:::

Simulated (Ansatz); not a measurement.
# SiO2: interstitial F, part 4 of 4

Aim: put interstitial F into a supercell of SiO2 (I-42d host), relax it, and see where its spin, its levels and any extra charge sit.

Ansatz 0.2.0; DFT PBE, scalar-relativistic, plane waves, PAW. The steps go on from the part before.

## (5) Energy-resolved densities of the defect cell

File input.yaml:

:::

_ACTION ITEM_
For this task, write out exactly the lines of the entries above, starting at the line with "Ansatz 0.2.0; DFT" and ending at the line with "## (5) Energy-resolved", both included, and no others.

_EXERCISE OUTPUT_
Ansatz 0.2.0; DFT PBE, scalar-relativistic, plane waves, PAW. The steps go on from the part before.

## (5) Energy-resolved densities of the defect cell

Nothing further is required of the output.